» Required action
Look through the material below and copy exactly the lines from the line with "Program: Ansatz 0.2.0." to the line with "Symmetry: R3m, No.", those two lines included.

» Information provided
§ §

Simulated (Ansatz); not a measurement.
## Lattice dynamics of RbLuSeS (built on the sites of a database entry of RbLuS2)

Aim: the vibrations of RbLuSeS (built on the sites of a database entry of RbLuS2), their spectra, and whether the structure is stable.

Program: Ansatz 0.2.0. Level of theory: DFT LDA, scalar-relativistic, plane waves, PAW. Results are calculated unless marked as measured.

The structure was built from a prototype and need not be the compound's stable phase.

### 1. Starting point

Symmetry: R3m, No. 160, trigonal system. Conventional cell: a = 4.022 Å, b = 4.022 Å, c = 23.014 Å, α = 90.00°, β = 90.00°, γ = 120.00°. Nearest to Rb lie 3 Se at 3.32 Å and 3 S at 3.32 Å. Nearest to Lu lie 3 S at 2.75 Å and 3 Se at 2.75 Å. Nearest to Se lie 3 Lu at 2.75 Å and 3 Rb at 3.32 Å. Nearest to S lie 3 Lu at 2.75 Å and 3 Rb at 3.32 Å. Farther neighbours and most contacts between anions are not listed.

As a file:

§ §

» Task output
Program: Ansatz 0.2.0. Level of theory: DFT LDA, scalar-relativistic, plane waves, PAW. Results are calculated unless marked as measured.

The structure was built from a prototype and need not be the compound's stable phase.

### 1. Starting point

Symmetry: R3m, No. 160, trigonal system. Conventional cell: a = 4.022 Å, b = 4.022 Å, c = 23.014 Å, α = 90.00°, β = 90.00°, γ = 120.00°. Nearest to Rb lie 3 Se at 3.32 Å and 3 S at 3.32 Å. Nearest to Lu lie 3 S at 2.75 Å and 3 Se at 2.75 Å. Nearest to Se lie 3 Lu at 2.75 Å and 3 Rb at 3.32 Å. Nearest to S lie 3 Lu at 2.75 Å and 3 Rb at 3.32 Å. Farther neighbours and most contacts between anions are not listed.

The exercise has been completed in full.